*** Opening of Dataset entries ***

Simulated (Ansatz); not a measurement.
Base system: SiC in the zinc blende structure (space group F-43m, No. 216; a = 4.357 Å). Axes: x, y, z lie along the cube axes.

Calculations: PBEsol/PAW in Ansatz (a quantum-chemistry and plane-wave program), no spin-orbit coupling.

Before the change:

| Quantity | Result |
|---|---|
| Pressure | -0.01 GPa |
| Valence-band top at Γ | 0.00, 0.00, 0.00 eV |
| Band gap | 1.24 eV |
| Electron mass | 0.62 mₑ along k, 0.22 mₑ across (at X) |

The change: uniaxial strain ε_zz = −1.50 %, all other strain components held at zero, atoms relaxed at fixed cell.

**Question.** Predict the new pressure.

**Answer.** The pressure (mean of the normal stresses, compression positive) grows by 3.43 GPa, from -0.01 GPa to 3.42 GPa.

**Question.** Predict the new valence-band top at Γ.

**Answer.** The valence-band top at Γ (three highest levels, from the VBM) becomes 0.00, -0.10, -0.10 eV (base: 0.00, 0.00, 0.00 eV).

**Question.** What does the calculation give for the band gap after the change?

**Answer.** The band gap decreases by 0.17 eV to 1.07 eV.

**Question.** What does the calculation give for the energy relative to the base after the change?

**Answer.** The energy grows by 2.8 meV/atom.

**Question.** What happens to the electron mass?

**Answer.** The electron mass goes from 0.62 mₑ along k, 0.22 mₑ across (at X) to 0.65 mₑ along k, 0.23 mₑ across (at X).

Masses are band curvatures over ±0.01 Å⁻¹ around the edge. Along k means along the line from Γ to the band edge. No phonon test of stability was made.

*** Close of Dataset entries ***

> Task item:
Print only what lies in the material above starting at the line with "base after the change?" and ending at the line with "across (at X).", every line exactly as given.

> Task output:
**Question.** What does the calculation give for the energy relative to the base after the change?

**Answer.** The energy grows by 2.8 meV/atom.

**Question.** What happens to the electron mass?

**Answer.** The electron mass goes from 0.62 mₑ along k, 0.22 mₑ across (at X) to 0.65 mₑ along k, 0.23 mₑ across (at X).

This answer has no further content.